**Brief**.
Every entry here should be copied exactly.

**Provided information**.
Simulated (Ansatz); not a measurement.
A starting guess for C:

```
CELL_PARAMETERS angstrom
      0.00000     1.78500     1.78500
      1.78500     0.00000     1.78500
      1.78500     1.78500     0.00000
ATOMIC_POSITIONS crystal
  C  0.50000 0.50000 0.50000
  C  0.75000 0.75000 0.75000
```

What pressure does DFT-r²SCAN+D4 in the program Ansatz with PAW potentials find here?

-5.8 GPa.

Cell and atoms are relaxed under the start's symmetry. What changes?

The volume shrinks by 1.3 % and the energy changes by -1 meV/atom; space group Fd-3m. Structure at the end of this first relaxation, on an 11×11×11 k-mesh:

**Written solution**.
Simulated (Ansatz); not a measurement.
A starting guess for C:

```
CELL_PARAMETERS angstrom
      0.00000     1.78500     1.78500
      1.78500     0.00000     1.78500
      1.78500     1.78500     0.00000
ATOMIC_POSITIONS crystal
  C  0.50000 0.50000 0.50000
  C  0.75000 0.75000 0.75000
```

What pressure does DFT-r²SCAN+D4 in the program Ansatz with PAW potentials find here?

-5.8 GPa.

Cell and atoms are relaxed under the start's symmetry. What changes?

The volume shrinks by 1.3 % and the energy changes by -1 meV/atom; space group Fd-3m. Structure at the end of this first relaxation, on an 11×11×11 k-mesh:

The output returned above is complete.